### Supplied data
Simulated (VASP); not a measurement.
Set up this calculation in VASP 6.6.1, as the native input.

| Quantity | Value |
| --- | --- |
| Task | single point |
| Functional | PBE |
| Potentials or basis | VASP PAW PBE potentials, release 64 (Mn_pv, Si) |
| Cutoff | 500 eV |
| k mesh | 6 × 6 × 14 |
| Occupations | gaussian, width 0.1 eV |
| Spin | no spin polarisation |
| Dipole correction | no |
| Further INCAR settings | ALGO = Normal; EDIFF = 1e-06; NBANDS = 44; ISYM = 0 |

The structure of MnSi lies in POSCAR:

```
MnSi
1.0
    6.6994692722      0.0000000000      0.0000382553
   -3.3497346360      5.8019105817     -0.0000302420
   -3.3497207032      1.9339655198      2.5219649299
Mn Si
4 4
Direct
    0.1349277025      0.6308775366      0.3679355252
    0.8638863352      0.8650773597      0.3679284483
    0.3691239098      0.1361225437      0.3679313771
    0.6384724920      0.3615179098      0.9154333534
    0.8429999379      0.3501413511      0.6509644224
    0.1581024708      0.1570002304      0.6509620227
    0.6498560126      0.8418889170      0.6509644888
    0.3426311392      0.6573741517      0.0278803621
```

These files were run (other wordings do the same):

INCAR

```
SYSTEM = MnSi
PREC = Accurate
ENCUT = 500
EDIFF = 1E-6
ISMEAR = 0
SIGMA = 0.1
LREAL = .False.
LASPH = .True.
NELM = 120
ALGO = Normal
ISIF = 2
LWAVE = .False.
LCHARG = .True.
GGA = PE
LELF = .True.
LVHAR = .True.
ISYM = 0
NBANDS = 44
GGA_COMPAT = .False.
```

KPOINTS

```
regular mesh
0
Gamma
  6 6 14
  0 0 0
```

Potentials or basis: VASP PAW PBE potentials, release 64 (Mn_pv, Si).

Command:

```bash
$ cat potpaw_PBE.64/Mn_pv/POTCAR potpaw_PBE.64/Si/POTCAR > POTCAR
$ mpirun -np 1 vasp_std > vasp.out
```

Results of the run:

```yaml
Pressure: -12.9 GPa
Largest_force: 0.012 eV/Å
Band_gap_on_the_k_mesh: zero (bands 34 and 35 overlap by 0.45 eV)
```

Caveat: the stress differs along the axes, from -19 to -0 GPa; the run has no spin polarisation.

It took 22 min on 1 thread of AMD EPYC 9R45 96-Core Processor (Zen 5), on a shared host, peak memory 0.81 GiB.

### Assignment
In the entries above, find the line holding "Quantity | Value |" and the line holding "Caveat: the stress"; print both of them and every line between, exactly, and nothing else.

### Answer space
| Quantity | Value |
| --- | --- |
| Task | single point |
| Functional | PBE |
| Potentials or basis | VASP PAW PBE potentials, release 64 (Mn_pv, Si) |
| Cutoff | 500 eV |
| k mesh | 6 × 6 × 14 |
| Occupations | gaussian, width 0.1 eV |
| Spin | no spin polarisation |
| Dipole correction | no |
| Further INCAR settings | ALGO = Normal; EDIFF = 1e-06; NBANDS = 44; ISYM = 0 |

The structure of MnSi lies in POSCAR:

```
MnSi
1.0
    6.6994692722      0.0000000000      0.0000382553
   -3.3497346360      5.8019105817     -0.0000302420
   -3.3497207032      1.9339655198      2.5219649299
Mn Si
4 4
Direct
    0.1349277025      0.6308775366      0.3679355252
    0.8638863352      0.8650773597      0.3679284483
    0.3691239098      0.1361225437      0.3679313771
    0.6384724920      0.3615179098      0.9154333534
    0.8429999379      0.3501413511      0.6509644224
    0.1581024708      0.1570002304      0.6509620227
    0.6498560126      0.8418889170      0.6509644888
    0.3426311392      0.6573741517      0.0278803621
```

These files were run (other wordings do the same):

INCAR

```
SYSTEM = MnSi
PREC = Accurate
ENCUT = 500
EDIFF = 1E-6
ISMEAR = 0
SIGMA = 0.1
LREAL = .False.
LASPH = .True.
NELM = 120
ALGO = Normal
ISIF = 2
LWAVE = .False.
LCHARG = .True.
GGA = PE
LELF = .True.
LVHAR = .True.
ISYM = 0
NBANDS = 44
GGA_COMPAT = .False.
```

KPOINTS

```
regular mesh
0
Gamma
  6 6 14
  0 0 0
```

Potentials or basis: VASP PAW PBE potentials, release 64 (Mn_pv, Si).

Command:

```bash
$ cat potpaw_PBE.64/Mn_pv/POTCAR potpaw_PBE.64/Si/POTCAR > POTCAR
$ mpirun -np 1 vasp_std > vasp.out
```

Results of the run:

```yaml
Pressure: -12.9 GPa
Largest_force: 0.012 eV/Å
Band_gap_on_the_k_mesh: zero (bands 34 and 35 overlap by 0.45 eV)
```

Caveat: the stress differs along the axes, from -19 to -0 GPa; the run has no spin polarisation.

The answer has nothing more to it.